───── Supplied records

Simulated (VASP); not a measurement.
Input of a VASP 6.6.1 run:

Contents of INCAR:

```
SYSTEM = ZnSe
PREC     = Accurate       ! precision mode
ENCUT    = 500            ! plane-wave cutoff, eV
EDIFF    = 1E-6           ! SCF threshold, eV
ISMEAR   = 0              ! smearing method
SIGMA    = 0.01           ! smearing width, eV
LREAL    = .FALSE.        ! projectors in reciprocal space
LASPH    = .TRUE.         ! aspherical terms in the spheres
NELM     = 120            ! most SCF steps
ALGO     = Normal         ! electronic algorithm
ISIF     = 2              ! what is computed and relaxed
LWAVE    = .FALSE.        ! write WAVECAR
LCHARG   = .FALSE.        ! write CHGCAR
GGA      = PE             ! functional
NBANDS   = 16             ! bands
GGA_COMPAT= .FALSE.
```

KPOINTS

──────────

• [Work task]
Transcribe the records in full, so that each line reads exactly as before.

• [Task answer]
Simulated (VASP); not a measurement.
Input of a VASP 6.6.1 run:

Contents of INCAR:

```
SYSTEM = ZnSe
PREC     = Accurate       ! precision mode
ENCUT    = 500            ! plane-wave cutoff, eV
EDIFF    = 1E-6           ! SCF threshold, eV
ISMEAR   = 0              ! smearing method
SIGMA    = 0.01           ! smearing width, eV
LREAL    = .FALSE.        ! projectors in reciprocal space
LASPH    = .TRUE.         ! aspherical terms in the spheres
NELM     = 120            ! most SCF steps
ALGO     = Normal         ! electronic algorithm
ISIF     = 2              ! what is computed and relaxed
LWAVE    = .FALSE.        ! write WAVECAR
LCHARG   = .FALSE.        ! write CHGCAR
GGA      = PE             ! functional
NBANDS   = 16             ! bands
GGA_COMPAT= .FALSE.
```

KPOINTS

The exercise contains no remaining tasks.